**Dataset content**
◇ ◇ ◇ ◇

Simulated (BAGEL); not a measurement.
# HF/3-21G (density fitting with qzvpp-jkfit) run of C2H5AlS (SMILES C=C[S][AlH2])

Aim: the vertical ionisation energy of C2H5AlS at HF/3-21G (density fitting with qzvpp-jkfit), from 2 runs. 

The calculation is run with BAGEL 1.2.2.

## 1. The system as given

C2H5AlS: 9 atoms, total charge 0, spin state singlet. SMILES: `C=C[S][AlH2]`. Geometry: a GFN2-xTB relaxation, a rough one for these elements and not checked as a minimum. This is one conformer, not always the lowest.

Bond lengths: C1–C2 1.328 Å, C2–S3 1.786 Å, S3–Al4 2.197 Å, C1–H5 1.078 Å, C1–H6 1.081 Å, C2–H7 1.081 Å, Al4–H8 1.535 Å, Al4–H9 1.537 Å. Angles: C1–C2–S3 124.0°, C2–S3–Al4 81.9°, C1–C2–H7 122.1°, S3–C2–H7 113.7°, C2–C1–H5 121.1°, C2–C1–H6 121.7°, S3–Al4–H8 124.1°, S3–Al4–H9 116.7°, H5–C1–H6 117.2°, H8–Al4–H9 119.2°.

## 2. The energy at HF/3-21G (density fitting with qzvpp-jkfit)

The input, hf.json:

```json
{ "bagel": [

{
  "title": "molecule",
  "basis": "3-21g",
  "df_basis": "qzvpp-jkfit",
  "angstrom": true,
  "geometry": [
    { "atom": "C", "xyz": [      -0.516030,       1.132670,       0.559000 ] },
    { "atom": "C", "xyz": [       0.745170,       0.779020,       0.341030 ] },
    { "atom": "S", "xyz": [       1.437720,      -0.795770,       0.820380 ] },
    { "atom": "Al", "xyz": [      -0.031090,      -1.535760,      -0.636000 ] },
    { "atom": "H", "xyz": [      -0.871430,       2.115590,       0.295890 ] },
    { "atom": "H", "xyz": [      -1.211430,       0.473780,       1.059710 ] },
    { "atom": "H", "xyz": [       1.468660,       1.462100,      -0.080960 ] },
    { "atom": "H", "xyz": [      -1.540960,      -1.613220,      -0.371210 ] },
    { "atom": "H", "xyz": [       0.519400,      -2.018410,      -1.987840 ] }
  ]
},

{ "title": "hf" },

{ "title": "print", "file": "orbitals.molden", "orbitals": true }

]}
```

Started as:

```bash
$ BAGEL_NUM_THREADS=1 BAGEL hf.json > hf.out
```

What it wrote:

◇ ◇ ◇ ◇

**Required action**
Your task is to retype the entries verbatim, starting with the line that holds "The calculation is run with BAGEL 1.2.2." and stopping after the line that holds "C2H5AlS: 9 atoms, total".

**Task result**
The calculation is run with BAGEL 1.2.2.

## 1. The system as given

C2H5AlS: 9 atoms, total charge 0, spin state singlet. SMILES: `C=C[S][AlH2]`. Geometry: a GFN2-xTB relaxation, a rough one for these elements and not checked as a minimum. This is one conformer, not always the lowest.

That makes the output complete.